**Work request**
The expected result is the material below, reproduced exactly from its first line through the line containing "gap against volume".

**Source data**
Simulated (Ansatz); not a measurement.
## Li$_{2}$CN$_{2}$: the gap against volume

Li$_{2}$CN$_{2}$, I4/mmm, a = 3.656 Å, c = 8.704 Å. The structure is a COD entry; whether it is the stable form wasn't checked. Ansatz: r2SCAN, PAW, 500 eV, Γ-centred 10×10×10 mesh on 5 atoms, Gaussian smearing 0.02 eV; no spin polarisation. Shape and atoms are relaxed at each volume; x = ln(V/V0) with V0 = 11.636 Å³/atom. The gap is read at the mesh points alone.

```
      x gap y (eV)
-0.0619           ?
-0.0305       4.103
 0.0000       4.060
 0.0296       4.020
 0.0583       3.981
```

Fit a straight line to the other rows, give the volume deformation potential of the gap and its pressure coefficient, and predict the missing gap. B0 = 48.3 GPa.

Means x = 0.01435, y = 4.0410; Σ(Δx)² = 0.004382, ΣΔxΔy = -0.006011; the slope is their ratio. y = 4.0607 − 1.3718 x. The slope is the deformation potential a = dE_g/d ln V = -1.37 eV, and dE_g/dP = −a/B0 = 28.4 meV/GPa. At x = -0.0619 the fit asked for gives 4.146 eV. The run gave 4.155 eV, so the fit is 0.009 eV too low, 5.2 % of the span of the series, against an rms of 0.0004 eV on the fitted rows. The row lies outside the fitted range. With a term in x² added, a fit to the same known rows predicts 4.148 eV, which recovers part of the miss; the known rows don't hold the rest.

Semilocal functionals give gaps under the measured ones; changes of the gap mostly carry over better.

**Answer box**
Simulated (Ansatz); not a measurement.
## Li$_{2}$CN$_{2}$: the gap against volume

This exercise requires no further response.